Below are some records. Return exactly the lines from the one containing "Ansatz 0.2.0; plane-wave" through the one containing "Level of this", both included, and only those.

--- START ---

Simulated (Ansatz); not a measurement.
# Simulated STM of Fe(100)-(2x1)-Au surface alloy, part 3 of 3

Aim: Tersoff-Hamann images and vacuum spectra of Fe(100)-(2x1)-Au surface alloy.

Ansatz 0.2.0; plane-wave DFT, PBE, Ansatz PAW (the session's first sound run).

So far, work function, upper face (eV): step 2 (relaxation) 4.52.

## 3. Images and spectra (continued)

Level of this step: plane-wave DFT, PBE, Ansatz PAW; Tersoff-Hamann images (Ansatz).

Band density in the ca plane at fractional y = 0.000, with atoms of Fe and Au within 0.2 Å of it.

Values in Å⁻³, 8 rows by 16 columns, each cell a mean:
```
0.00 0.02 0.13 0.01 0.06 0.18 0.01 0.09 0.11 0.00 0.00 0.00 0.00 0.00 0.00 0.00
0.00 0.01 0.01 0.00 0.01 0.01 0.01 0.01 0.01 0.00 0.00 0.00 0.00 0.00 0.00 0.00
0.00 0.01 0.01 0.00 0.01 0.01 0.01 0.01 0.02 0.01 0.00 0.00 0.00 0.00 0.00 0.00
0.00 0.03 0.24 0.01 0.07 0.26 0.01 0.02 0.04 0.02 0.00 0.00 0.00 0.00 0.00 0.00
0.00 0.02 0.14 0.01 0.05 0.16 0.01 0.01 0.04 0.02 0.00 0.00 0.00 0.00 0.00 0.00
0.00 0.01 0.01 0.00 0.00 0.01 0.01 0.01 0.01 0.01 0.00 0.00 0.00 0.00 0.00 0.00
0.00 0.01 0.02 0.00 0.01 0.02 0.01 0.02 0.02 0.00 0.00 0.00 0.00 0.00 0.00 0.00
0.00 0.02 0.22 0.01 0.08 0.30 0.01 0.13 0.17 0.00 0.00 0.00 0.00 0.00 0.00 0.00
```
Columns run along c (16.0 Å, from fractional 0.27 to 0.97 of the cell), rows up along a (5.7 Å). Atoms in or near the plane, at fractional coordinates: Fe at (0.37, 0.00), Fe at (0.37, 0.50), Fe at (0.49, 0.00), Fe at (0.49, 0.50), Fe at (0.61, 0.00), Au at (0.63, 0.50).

--- END ---

→ **ANSWER SECTION**:
Ansatz 0.2.0; plane-wave DFT, PBE, Ansatz PAW (the session's first sound run).

So far, work function, upper face (eV): step 2 (relaxation) 4.52.

## 3. Images and spectra (continued)

Level of this step: plane-wave DFT, PBE, Ansatz PAW; Tersoff-Hamann images (Ansatz).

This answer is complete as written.